WORK ITEM:
Every record below is to be retyped exactly.

+-------+

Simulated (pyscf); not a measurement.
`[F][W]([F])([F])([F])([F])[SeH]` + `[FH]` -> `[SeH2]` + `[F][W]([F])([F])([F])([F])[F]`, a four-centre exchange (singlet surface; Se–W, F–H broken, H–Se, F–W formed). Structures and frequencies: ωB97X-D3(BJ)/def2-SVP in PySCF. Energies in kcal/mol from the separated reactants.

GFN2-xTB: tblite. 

+-------+

EXPECTED ANSWER:
Simulated (pyscf); not a measurement.
`[F][W]([F])([F])([F])([F])[SeH]` + `[FH]` -> `[SeH2]` + `[F][W]([F])([F])([F])([F])[F]`, a four-centre exchange (singlet surface; Se–W, F–H broken, H–Se, F–W formed). Structures and frequencies: ωB97X-D3(BJ)/def2-SVP in PySCF. Energies in kcal/mol from the separated reactants.

GFN2-xTB: tblite. 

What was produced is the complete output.